TASK ITEM:
Copy out exactly the lines from the start of the data to the line containing "A self-consistent single". Include both.

§ §
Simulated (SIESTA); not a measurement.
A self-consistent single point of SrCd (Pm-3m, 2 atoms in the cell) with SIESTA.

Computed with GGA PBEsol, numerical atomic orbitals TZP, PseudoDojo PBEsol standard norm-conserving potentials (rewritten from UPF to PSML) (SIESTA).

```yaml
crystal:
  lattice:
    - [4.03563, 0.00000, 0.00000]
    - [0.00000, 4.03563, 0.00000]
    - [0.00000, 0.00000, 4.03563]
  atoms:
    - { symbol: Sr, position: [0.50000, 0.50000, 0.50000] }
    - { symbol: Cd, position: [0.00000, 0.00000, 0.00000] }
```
§ §

TASK RESULT:
Simulated (SIESTA); not a measurement.
A self-consistent single point of SrCd (Pm-3m, 2 atoms in the cell) with SIESTA.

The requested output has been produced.